# [Supplied data]
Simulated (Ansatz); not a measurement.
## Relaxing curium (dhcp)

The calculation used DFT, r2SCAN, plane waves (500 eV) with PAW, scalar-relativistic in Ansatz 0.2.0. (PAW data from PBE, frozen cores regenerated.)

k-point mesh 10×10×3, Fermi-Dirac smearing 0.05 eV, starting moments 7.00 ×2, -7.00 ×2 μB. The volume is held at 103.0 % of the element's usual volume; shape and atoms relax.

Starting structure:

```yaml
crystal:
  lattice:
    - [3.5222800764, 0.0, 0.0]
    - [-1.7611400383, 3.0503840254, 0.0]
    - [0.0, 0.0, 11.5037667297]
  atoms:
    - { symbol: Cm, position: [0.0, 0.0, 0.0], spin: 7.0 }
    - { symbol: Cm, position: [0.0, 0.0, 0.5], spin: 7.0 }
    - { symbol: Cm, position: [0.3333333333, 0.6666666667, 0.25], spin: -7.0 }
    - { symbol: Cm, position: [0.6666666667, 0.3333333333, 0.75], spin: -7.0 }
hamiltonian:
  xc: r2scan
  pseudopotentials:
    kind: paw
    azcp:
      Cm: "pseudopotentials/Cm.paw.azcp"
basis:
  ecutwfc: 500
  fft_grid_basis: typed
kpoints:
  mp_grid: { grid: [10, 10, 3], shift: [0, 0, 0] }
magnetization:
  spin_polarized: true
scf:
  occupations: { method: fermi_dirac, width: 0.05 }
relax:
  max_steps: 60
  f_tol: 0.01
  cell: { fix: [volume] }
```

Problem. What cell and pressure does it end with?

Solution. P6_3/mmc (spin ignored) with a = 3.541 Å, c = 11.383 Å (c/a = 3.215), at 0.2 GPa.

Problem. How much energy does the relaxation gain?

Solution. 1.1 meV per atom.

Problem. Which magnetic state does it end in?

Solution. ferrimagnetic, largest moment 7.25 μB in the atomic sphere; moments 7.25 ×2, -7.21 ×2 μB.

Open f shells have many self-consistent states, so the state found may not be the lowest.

# [Activity]
Every line from the top of the material through the line containing "Solution. ferrimagnetic, largest" must be transcribed exactly, and no other line may appear.

# [Answer space]
Simulated (Ansatz); not a measurement.
## Relaxing curium (dhcp)

The calculation used DFT, r2SCAN, plane waves (500 eV) with PAW, scalar-relativistic in Ansatz 0.2.0. (PAW data from PBE, frozen cores regenerated.)

k-point mesh 10×10×3, Fermi-Dirac smearing 0.05 eV, starting moments 7.00 ×2, -7.00 ×2 μB. The volume is held at 103.0 % of the element's usual volume; shape and atoms relax.

Starting structure:

```yaml
crystal:
  lattice:
    - [3.5222800764, 0.0, 0.0]
    - [-1.7611400383, 3.0503840254, 0.0]
    - [0.0, 0.0, 11.5037667297]
  atoms:
    - { symbol: Cm, position: [0.0, 0.0, 0.0], spin: 7.0 }
    - { symbol: Cm, position: [0.0, 0.0, 0.5], spin: 7.0 }
    - { symbol: Cm, position: [0.3333333333, 0.6666666667, 0.25], spin: -7.0 }
    - { symbol: Cm, position: [0.6666666667, 0.3333333333, 0.75], spin: -7.0 }
hamiltonian:
  xc: r2scan
  pseudopotentials:
    kind: paw
    azcp:
      Cm: "pseudopotentials/Cm.paw.azcp"
basis:
  ecutwfc: 500
  fft_grid_basis: typed
kpoints:
  mp_grid: { grid: [10, 10, 3], shift: [0, 0, 0] }
magnetization:
  spin_polarized: true
scf:
  occupations: { method: fermi_dirac, width: 0.05 }
relax:
  max_steps: 60
  f_tol: 0.01
  cell: { fix: [volume] }
```

Problem. What cell and pressure does it end with?

Solution. P6_3/mmc (spin ignored) with a = 3.541 Å, c = 11.383 Å (c/a = 3.215), at 0.2 GPa.

Problem. How much energy does the relaxation gain?

Solution. 1.1 meV per atom.

Problem. Which magnetic state does it end in?

Solution. ferrimagnetic, largest moment 7.25 μB in the atomic sphere; moments 7.25 ×2, -7.21 ×2 μB.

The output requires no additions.